=== INFORMATION GIVEN ===
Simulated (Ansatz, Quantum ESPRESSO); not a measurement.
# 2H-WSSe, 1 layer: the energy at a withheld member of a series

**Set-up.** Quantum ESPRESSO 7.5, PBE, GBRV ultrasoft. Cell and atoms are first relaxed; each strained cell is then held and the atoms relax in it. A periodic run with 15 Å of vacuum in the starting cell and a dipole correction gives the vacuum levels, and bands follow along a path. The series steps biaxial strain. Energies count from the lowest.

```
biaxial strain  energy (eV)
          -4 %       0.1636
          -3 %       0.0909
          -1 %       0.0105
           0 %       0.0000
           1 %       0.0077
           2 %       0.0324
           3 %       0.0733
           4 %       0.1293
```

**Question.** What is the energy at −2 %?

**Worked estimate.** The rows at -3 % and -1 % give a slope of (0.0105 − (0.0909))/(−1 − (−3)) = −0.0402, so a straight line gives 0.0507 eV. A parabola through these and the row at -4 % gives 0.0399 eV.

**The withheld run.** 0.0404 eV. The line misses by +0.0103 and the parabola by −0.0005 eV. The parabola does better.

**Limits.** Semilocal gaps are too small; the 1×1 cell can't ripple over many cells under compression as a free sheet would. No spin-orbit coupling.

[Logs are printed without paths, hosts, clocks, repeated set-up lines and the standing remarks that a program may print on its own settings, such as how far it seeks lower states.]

=== REQUIREMENT ===
Above are some records; copy exactly the lines from the one with "parabola does better." through the one with "No spin-orbit coupling.", both included, and no others.

=== ANSWER BOX ===
**The withheld run.** 0.0404 eV. The line misses by +0.0103 and the parabola by −0.0005 eV. The parabola does better.

**Limits.** Semilocal gaps are too small; the 1×1 cell can't ripple over many cells under compression as a free sheet would. No spin-orbit coupling.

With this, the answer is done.